▶ [Assignment]:
Beneath this line is the data. Output exactly the lines from the line with "## (2) Relaxing the molecule with GFN2-xTB" to the line with "This one command", both ends included, and nothing more.

▶ [Entries supplied]:
•••

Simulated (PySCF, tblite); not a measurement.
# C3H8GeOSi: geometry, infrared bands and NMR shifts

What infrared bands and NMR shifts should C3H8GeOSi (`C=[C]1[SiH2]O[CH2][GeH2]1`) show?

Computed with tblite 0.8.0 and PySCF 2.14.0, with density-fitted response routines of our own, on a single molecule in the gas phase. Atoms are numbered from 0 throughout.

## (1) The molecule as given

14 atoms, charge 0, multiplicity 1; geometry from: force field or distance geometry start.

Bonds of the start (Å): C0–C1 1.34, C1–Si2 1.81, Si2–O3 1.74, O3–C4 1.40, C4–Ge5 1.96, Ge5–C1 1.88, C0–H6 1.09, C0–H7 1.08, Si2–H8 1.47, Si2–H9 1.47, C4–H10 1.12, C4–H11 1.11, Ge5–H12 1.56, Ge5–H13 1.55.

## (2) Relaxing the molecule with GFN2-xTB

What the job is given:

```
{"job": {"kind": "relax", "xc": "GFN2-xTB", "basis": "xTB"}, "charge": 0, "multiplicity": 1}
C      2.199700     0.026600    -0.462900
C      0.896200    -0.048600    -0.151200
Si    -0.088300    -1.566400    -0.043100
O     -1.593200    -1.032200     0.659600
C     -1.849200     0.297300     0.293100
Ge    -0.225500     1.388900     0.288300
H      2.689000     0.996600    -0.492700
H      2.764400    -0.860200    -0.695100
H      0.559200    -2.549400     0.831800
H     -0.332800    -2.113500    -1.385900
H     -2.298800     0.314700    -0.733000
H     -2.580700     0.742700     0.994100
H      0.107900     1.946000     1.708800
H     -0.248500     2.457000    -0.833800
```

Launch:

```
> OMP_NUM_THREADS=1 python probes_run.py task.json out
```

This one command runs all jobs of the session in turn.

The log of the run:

•••

▶ [Task answer]:
## (2) Relaxing the molecule with GFN2-xTB

What the job is given:

```
{"job": {"kind": "relax", "xc": "GFN2-xTB", "basis": "xTB"}, "charge": 0, "multiplicity": 1}
C      2.199700     0.026600    -0.462900
C      0.896200    -0.048600    -0.151200
Si    -0.088300    -1.566400    -0.043100
O     -1.593200    -1.032200     0.659600
C     -1.849200     0.297300     0.293100
Ge    -0.225500     1.388900     0.288300
H      2.689000     0.996600    -0.492700
H      2.764400    -0.860200    -0.695100
H      0.559200    -2.549400     0.831800
H     -0.332800    -2.113500    -1.385900
H     -2.298800     0.314700    -0.733000
H     -2.580700     0.742700     0.994100
H      0.107900     1.946000     1.708800
H     -0.248500     2.457000    -0.833800
```

Launch:

```
> OMP_NUM_THREADS=1 python probes_run.py task.json out
```

This one command runs all jobs of the session in turn.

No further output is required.